- - - - -

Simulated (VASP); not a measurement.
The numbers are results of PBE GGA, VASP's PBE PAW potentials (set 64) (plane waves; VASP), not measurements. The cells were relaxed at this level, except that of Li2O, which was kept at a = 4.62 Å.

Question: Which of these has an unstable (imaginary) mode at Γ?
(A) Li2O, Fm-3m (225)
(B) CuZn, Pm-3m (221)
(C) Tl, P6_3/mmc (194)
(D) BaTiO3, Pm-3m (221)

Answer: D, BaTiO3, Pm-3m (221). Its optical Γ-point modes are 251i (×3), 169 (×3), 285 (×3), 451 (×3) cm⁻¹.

- - - - -

[Work task]
Give all the records above again, wording unchanged.

[Answer section]
Simulated (VASP); not a measurement.
The numbers are results of PBE GGA, VASP's PBE PAW potentials (set 64) (plane waves; VASP), not measurements. The cells were relaxed at this level, except that of Li2O, which was kept at a = 4.62 Å.

Question: Which of these has an unstable (imaginary) mode at Γ?
(A) Li2O, Fm-3m (225)
(B) CuZn, Pm-3m (221)
(C) Tl, P6_3/mmc (194)
(D) BaTiO3, Pm-3m (221)

Answer: D, BaTiO3, Pm-3m (221). Its optical Γ-point modes are 251i (×3), 169 (×3), 285 (×3), 451 (×3) cm⁻¹.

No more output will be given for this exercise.